▶ [ACTION ITEM] Below are records; reproduce exactly the lines from the first through the one containing "Numbers of over".

START ENTRIES PROVIDED

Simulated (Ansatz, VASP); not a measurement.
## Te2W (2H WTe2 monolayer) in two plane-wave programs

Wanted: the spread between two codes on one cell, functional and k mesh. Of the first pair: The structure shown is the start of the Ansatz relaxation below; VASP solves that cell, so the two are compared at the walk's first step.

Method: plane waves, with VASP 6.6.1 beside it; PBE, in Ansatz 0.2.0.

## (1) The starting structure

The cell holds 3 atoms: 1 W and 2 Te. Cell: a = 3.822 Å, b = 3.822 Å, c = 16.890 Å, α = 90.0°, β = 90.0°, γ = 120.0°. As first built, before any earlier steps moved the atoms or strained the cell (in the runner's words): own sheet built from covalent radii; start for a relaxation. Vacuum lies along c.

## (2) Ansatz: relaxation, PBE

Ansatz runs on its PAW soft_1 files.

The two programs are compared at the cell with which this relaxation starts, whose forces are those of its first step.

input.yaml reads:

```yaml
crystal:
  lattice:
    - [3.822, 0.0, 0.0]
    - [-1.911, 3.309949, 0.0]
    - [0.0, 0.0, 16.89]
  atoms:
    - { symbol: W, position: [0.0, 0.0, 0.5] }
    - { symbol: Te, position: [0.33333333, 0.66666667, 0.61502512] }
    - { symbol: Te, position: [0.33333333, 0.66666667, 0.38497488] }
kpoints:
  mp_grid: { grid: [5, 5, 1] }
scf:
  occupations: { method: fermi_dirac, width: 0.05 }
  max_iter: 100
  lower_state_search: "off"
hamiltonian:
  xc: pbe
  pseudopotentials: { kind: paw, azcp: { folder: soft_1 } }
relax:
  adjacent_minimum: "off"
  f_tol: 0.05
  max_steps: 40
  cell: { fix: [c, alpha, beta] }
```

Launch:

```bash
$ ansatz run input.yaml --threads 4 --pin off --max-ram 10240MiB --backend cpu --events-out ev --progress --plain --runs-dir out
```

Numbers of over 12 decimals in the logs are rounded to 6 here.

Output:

END ENTRIES PROVIDED

▶ [TASK RESULT]
Simulated (Ansatz, VASP); not a measurement.
## Te2W (2H WTe2 monolayer) in two plane-wave programs

Wanted: the spread between two codes on one cell, functional and k mesh. Of the first pair: The structure shown is the start of the Ansatz relaxation below; VASP solves that cell, so the two are compared at the walk's first step.

Method: plane waves, with VASP 6.6.1 beside it; PBE, in Ansatz 0.2.0.

## (1) The starting structure

The cell holds 3 atoms: 1 W and 2 Te. Cell: a = 3.822 Å, b = 3.822 Å, c = 16.890 Å, α = 90.0°, β = 90.0°, γ = 120.0°. As first built, before any earlier steps moved the atoms or strained the cell (in the runner's words): own sheet built from covalent radii; start for a relaxation. Vacuum lies along c.

## (2) Ansatz: relaxation, PBE

Ansatz runs on its PAW soft_1 files.

The two programs are compared at the cell with which this relaxation starts, whose forces are those of its first step.

input.yaml reads:

```yaml
crystal:
  lattice:
    - [3.822, 0.0, 0.0]
    - [-1.911, 3.309949, 0.0]
    - [0.0, 0.0, 16.89]
  atoms:
    - { symbol: W, position: [0.0, 0.0, 0.5] }
    - { symbol: Te, position: [0.33333333, 0.66666667, 0.61502512] }
    - { symbol: Te, position: [0.33333333, 0.66666667, 0.38497488] }
kpoints:
  mp_grid: { grid: [5, 5, 1] }
scf:
  occupations: { method: fermi_dirac, width: 0.05 }
  max_iter: 100
  lower_state_search: "off"
hamiltonian:
  xc: pbe
  pseudopotentials: { kind: paw, azcp: { folder: soft_1 } }
relax:
  adjacent_minimum: "off"
  f_tol: 0.05
  max_steps: 40
  cell: { fix: [c, alpha, beta] }
```

Launch:

```bash
$ ansatz run input.yaml --threads 4 --pin off --max-ram 10240MiB --backend cpu --events-out ev --progress --plain --runs-dir out
```

Numbers of over 12 decimals in the logs are rounded to 6 here.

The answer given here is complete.